--- Supplied records Enclosed Below ---

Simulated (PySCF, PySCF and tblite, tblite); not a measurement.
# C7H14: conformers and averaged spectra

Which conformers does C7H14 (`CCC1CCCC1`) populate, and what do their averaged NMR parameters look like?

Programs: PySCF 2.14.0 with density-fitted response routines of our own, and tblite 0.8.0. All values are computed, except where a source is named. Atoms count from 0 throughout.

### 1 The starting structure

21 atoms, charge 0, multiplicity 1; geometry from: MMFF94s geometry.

--- End of Enclosed Supplied records ---

Write each entry out again. Do not change a word.

Simulated (PySCF, PySCF and tblite, tblite); not a measurement.
# C7H14: conformers and averaged spectra

Which conformers does C7H14 (`CCC1CCCC1`) populate, and what do their averaged NMR parameters look like?

Programs: PySCF 2.14.0 with density-fitted response routines of our own, and tblite 0.8.0. All values are computed, except where a source is named. Atoms count from 0 throughout.

### 1 The starting structure

21 atoms, charge 0, multiplicity 1; geometry from: MMFF94s geometry.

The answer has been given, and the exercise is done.